### Task item:
Nothing but the lines from the start of the entries through the line containing "2 | 18.72 |" should appear in the answer, each given exactly.

#### Data extracts

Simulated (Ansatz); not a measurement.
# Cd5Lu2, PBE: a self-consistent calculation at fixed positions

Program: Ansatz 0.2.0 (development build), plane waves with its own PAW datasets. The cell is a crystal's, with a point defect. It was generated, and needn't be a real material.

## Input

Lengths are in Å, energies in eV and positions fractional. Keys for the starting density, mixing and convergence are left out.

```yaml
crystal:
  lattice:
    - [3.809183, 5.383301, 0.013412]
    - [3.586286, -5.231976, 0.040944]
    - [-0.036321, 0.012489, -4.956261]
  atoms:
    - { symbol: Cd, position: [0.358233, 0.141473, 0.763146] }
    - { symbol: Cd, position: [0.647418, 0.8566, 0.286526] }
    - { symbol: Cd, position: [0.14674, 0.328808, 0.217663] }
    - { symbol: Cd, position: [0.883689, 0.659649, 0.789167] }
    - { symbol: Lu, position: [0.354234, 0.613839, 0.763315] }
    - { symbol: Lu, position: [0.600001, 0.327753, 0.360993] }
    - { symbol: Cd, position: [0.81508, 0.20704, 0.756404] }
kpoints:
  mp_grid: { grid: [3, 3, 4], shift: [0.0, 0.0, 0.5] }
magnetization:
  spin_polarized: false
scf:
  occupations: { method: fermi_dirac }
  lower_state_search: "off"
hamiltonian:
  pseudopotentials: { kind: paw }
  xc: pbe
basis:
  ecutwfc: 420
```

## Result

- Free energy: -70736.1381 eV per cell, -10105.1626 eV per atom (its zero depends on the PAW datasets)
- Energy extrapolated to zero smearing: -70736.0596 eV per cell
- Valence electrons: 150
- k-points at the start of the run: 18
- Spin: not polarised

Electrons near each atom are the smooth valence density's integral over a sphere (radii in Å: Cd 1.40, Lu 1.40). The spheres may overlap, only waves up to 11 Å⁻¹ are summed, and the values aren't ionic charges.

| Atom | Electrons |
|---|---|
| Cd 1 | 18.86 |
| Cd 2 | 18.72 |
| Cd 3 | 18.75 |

########

### Task output:
Simulated (Ansatz); not a measurement.
# Cd5Lu2, PBE: a self-consistent calculation at fixed positions

Program: Ansatz 0.2.0 (development build), plane waves with its own PAW datasets. The cell is a crystal's, with a point defect. It was generated, and needn't be a real material.

## Input

Lengths are in Å, energies in eV and positions fractional. Keys for the starting density, mixing and convergence are left out.

```yaml
crystal:
  lattice:
    - [3.809183, 5.383301, 0.013412]
    - [3.586286, -5.231976, 0.040944]
    - [-0.036321, 0.012489, -4.956261]
  atoms:
    - { symbol: Cd, position: [0.358233, 0.141473, 0.763146] }
    - { symbol: Cd, position: [0.647418, 0.8566, 0.286526] }
    - { symbol: Cd, position: [0.14674, 0.328808, 0.217663] }
    - { symbol: Cd, position: [0.883689, 0.659649, 0.789167] }
    - { symbol: Lu, position: [0.354234, 0.613839, 0.763315] }
    - { symbol: Lu, position: [0.600001, 0.327753, 0.360993] }
    - { symbol: Cd, position: [0.81508, 0.20704, 0.756404] }
kpoints:
  mp_grid: { grid: [3, 3, 4], shift: [0.0, 0.0, 0.5] }
magnetization:
  spin_polarized: false
scf:
  occupations: { method: fermi_dirac }
  lower_state_search: "off"
hamiltonian:
  pseudopotentials: { kind: paw }
  xc: pbe
basis:
  ecutwfc: 420
```

## Result

- Free energy: -70736.1381 eV per cell, -10105.1626 eV per atom (its zero depends on the PAW datasets)
- Energy extrapolated to zero smearing: -70736.0596 eV per cell
- Valence electrons: 150
- k-points at the start of the run: 18
- Spin: not polarised

Electrons near each atom are the smooth valence density's integral over a sphere (radii in Å: Cd 1.40, Lu 1.40). The spheres may overlap, only waves up to 11 Å⁻¹ are summed, and the values aren't ionic charges.

| Atom | Electrons |
|---|---|
| Cd 1 | 18.86 |
| Cd 2 | 18.72 |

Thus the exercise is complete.